[Assigned task]
From the listing below, copy only the lines running from the line that contains "Base: a COD" to the line that contains "Sites (sets of", both included.

[Supplied material]
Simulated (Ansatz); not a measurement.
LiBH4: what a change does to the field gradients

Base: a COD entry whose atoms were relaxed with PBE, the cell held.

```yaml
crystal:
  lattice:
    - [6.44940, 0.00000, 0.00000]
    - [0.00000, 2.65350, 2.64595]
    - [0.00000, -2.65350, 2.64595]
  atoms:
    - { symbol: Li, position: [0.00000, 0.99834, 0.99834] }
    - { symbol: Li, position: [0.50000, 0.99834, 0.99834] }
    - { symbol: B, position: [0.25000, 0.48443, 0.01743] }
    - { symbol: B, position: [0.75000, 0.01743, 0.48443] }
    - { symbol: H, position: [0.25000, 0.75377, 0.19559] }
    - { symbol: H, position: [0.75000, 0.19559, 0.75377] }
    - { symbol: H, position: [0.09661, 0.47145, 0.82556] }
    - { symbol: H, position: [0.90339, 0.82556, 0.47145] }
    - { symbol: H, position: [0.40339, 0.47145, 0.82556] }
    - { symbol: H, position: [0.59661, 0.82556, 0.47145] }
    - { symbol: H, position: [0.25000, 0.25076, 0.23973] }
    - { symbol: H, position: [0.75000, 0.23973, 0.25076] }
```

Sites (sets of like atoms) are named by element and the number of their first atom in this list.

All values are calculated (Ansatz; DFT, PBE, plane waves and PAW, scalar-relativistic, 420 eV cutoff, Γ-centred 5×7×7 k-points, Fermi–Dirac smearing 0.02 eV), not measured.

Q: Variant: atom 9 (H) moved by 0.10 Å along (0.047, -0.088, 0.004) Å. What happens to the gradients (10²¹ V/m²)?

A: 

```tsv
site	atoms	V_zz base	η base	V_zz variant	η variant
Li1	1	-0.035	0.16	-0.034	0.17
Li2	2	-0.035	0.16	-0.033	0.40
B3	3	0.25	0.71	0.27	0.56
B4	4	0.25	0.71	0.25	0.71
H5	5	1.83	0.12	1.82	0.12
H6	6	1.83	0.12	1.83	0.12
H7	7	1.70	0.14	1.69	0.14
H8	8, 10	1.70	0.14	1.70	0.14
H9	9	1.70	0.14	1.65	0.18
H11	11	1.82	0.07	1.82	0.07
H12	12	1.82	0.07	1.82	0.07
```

[Exercise result]
Base: a COD entry whose atoms were relaxed with PBE, the cell held.

```yaml
crystal:
  lattice:
    - [6.44940, 0.00000, 0.00000]
    - [0.00000, 2.65350, 2.64595]
    - [0.00000, -2.65350, 2.64595]
  atoms:
    - { symbol: Li, position: [0.00000, 0.99834, 0.99834] }
    - { symbol: Li, position: [0.50000, 0.99834, 0.99834] }
    - { symbol: B, position: [0.25000, 0.48443, 0.01743] }
    - { symbol: B, position: [0.75000, 0.01743, 0.48443] }
    - { symbol: H, position: [0.25000, 0.75377, 0.19559] }
    - { symbol: H, position: [0.75000, 0.19559, 0.75377] }
    - { symbol: H, position: [0.09661, 0.47145, 0.82556] }
    - { symbol: H, position: [0.90339, 0.82556, 0.47145] }
    - { symbol: H, position: [0.40339, 0.47145, 0.82556] }
    - { symbol: H, position: [0.59661, 0.82556, 0.47145] }
    - { symbol: H, position: [0.25000, 0.25076, 0.23973] }
    - { symbol: H, position: [0.75000, 0.23973, 0.25076] }
```

Sites (sets of like atoms) are named by element and the number of their first atom in this list.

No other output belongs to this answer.